Write the listing below out again exactly, though only as far as the line with "r2SCANh 2.85 eV.", which is included.

▼

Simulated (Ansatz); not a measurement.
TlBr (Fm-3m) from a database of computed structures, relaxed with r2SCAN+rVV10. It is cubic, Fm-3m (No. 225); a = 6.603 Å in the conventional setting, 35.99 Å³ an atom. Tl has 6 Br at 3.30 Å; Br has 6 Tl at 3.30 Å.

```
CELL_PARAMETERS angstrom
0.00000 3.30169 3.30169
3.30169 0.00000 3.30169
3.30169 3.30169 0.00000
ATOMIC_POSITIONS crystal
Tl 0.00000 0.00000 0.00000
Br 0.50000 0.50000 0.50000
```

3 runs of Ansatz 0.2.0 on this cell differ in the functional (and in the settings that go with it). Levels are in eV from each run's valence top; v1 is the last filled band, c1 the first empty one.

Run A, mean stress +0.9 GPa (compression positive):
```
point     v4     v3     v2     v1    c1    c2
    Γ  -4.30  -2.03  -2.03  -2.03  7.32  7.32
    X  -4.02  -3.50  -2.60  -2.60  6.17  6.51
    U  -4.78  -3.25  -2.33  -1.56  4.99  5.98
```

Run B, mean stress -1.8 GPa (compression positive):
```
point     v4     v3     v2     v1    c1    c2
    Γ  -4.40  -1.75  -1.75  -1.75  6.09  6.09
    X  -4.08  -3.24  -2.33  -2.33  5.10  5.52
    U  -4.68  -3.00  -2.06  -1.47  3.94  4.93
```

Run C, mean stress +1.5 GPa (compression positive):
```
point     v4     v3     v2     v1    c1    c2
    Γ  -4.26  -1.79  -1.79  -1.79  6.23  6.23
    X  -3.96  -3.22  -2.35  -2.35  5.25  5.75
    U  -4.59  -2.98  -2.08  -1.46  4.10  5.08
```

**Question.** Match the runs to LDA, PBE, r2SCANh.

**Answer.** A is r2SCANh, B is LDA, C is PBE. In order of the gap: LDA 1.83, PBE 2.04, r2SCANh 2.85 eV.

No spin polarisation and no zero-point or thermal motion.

▲

**EXERCISE OUTPUT**
Simulated (Ansatz); not a measurement.
TlBr (Fm-3m) from a database of computed structures, relaxed with r2SCAN+rVV10. It is cubic, Fm-3m (No. 225); a = 6.603 Å in the conventional setting, 35.99 Å³ an atom. Tl has 6 Br at 3.30 Å; Br has 6 Tl at 3.30 Å.

```
CELL_PARAMETERS angstrom
0.00000 3.30169 3.30169
3.30169 0.00000 3.30169
3.30169 3.30169 0.00000
ATOMIC_POSITIONS crystal
Tl 0.00000 0.00000 0.00000
Br 0.50000 0.50000 0.50000
```

3 runs of Ansatz 0.2.0 on this cell differ in the functional (and in the settings that go with it). Levels are in eV from each run's valence top; v1 is the last filled band, c1 the first empty one.

Run A, mean stress +0.9 GPa (compression positive):
```
point     v4     v3     v2     v1    c1    c2
    Γ  -4.30  -2.03  -2.03  -2.03  7.32  7.32
    X  -4.02  -3.50  -2.60  -2.60  6.17  6.51
    U  -4.78  -3.25  -2.33  -1.56  4.99  5.98
```

Run B, mean stress -1.8 GPa (compression positive):
```
point     v4     v3     v2     v1    c1    c2
    Γ  -4.40  -1.75  -1.75  -1.75  6.09  6.09
    X  -4.08  -3.24  -2.33  -2.33  5.10  5.52
    U  -4.68  -3.00  -2.06  -1.47  3.94  4.93
```

Run C, mean stress +1.5 GPa (compression positive):
```
point     v4     v3     v2     v1    c1    c2
    Γ  -4.26  -1.79  -1.79  -1.79  6.23  6.23
    X  -3.96  -3.22  -2.35  -2.35  5.25  5.75
    U  -4.59  -2.98  -2.08  -1.46  4.10  5.08
```

**Question.** Match the runs to LDA, PBE, r2SCANh.

**Answer.** A is r2SCANh, B is LDA, C is PBE. In order of the gap: LDA 1.83, PBE 2.04, r2SCANh 2.85 eV.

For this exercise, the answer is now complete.